WORK ORDER. Up to and including the line that contains "20 | band 21 |", repeat each line of the data exactly, starting from the first.

GIVEN INFORMATION.
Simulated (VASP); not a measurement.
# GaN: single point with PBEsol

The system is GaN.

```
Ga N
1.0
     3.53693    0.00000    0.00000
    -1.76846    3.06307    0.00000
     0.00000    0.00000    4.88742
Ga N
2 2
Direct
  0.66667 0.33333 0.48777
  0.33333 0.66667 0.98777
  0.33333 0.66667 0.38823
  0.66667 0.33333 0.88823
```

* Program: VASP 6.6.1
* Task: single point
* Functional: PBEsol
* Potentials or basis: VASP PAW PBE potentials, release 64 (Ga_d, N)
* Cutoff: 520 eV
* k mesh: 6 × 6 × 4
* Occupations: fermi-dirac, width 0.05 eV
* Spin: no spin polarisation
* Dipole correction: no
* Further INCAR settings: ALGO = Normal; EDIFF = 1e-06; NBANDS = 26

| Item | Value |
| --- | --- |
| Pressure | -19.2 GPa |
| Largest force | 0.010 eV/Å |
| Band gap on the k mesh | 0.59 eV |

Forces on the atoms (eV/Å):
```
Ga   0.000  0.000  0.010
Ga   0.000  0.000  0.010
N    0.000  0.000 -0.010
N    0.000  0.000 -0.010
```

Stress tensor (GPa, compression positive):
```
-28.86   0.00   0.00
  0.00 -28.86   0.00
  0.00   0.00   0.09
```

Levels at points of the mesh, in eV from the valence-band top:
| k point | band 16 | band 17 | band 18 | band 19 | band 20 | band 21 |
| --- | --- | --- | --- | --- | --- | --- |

WRITTEN ANSWER.
Simulated (VASP); not a measurement.
# GaN: single point with PBEsol

The system is GaN.

```
Ga N
1.0
     3.53693    0.00000    0.00000
    -1.76846    3.06307    0.00000
     0.00000    0.00000    4.88742
Ga N
2 2
Direct
  0.66667 0.33333 0.48777
  0.33333 0.66667 0.98777
  0.33333 0.66667 0.38823
  0.66667 0.33333 0.88823
```

* Program: VASP 6.6.1
* Task: single point
* Functional: PBEsol
* Potentials or basis: VASP PAW PBE potentials, release 64 (Ga_d, N)
* Cutoff: 520 eV
* k mesh: 6 × 6 × 4
* Occupations: fermi-dirac, width 0.05 eV
* Spin: no spin polarisation
* Dipole correction: no
* Further INCAR settings: ALGO = Normal; EDIFF = 1e-06; NBANDS = 26

| Item | Value |
| --- | --- |
| Pressure | -19.2 GPa |
| Largest force | 0.010 eV/Å |
| Band gap on the k mesh | 0.59 eV |

Forces on the atoms (eV/Å):
```
Ga   0.000  0.000  0.010
Ga   0.000  0.000  0.010
N    0.000  0.000 -0.010
N    0.000  0.000 -0.010
```

Stress tensor (GPa, compression positive):
```
-28.86   0.00   0.00
  0.00 -28.86   0.00
  0.00   0.00   0.09
```

Levels at points of the mesh, in eV from the valence-band top:
| k point | band 16 | band 17 | band 18 | band 19 | band 20 | band 21 |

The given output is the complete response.